### Work order
Once the line containing "### Step 2." has been copied, stop; copy every line before it exactly, beginning with the first line of the material below.

### Available data
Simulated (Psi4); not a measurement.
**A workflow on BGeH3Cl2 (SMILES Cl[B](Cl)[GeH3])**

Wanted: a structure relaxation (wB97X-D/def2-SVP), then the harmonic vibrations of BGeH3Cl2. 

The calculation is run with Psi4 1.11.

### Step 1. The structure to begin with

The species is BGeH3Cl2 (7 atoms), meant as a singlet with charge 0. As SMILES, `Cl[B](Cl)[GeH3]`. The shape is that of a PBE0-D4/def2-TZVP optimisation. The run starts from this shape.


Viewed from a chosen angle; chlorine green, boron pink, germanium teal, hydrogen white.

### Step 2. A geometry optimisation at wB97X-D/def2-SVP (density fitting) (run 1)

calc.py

### Response
Simulated (Psi4); not a measurement.
**A workflow on BGeH3Cl2 (SMILES Cl[B](Cl)[GeH3])**

Wanted: a structure relaxation (wB97X-D/def2-SVP), then the harmonic vibrations of BGeH3Cl2. 

The calculation is run with Psi4 1.11.

### Step 1. The structure to begin with

The species is BGeH3Cl2 (7 atoms), meant as a singlet with charge 0. As SMILES, `Cl[B](Cl)[GeH3]`. The shape is that of a PBE0-D4/def2-TZVP optimisation. The run starts from this shape.


Viewed from a chosen angle; chlorine green, boron pink, germanium teal, hydrogen white.

### Step 2. A geometry optimisation at wB97X-D/def2-SVP (density fitting) (run 1)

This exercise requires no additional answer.